_Assigned task_: Exact copies of all the records below should be returned.

──────

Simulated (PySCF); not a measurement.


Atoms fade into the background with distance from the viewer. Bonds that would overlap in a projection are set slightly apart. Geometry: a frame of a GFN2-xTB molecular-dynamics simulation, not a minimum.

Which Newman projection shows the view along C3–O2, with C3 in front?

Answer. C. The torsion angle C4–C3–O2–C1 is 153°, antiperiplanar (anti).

──────

_Exercise result_:
Simulated (PySCF); not a measurement.


Atoms fade into the background with distance from the viewer. Bonds that would overlap in a projection are set slightly apart. Geometry: a frame of a GFN2-xTB molecular-dynamics simulation, not a minimum.

Which Newman projection shows the view along C3–O2, with C3 in front?

Answer. C. The torsion angle C4–C3–O2–C1 is 153°, antiperiplanar (anti).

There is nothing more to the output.